**WORK REQUEST:** Copy the listing out in full. Keep every word as it is.

GIVEN ENTRIES START
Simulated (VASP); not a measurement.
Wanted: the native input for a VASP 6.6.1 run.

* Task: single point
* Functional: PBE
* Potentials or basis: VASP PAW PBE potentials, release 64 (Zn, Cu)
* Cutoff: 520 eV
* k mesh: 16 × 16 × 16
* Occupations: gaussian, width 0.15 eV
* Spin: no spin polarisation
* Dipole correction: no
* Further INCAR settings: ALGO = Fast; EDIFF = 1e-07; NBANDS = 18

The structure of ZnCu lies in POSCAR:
GIVEN ENTRIES END

**WRITTEN ANSWER:**
Simulated (VASP); not a measurement.
Wanted: the native input for a VASP 6.6.1 run.

* Task: single point
* Functional: PBE
* Potentials or basis: VASP PAW PBE potentials, release 64 (Zn, Cu)
* Cutoff: 520 eV
* k mesh: 16 × 16 × 16
* Occupations: gaussian, width 0.15 eV
* Spin: no spin polarisation
* Dipole correction: no
* Further INCAR settings: ALGO = Fast; EDIFF = 1e-07; NBANDS = 18

The structure of ZnCu lies in POSCAR:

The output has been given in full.